#### Exercise:
Reproduce only the lines of the material below that start at the line containing "The density is" and stop at the line containing "The features right". Keep both end lines.

Entries shown: Begin

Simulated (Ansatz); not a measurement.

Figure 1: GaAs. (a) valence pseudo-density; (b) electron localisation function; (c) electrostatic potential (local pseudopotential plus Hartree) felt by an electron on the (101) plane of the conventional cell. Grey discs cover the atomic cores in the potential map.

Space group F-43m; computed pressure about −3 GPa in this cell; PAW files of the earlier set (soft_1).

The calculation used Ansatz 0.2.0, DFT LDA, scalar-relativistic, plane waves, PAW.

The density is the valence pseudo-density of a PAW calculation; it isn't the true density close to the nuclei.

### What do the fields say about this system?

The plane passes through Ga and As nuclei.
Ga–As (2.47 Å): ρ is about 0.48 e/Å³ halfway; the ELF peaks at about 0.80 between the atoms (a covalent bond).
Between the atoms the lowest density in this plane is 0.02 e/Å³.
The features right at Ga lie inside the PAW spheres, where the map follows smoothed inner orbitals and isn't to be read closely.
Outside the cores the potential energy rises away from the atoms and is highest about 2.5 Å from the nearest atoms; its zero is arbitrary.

Entries shown: End

#### Task response:
The density is the valence pseudo-density of a PAW calculation; it isn't the true density close to the nuclei.

### What do the fields say about this system?

The plane passes through Ga and As nuclei.
Ga–As (2.47 Å): ρ is about 0.48 e/Å³ halfway; the ELF peaks at about 0.80 between the atoms (a covalent bond).
Between the atoms the lowest density in this plane is 0.02 e/Å³.
The features right at Ga lie inside the PAW spheres, where the map follows smoothed inner orbitals and isn't to be read closely.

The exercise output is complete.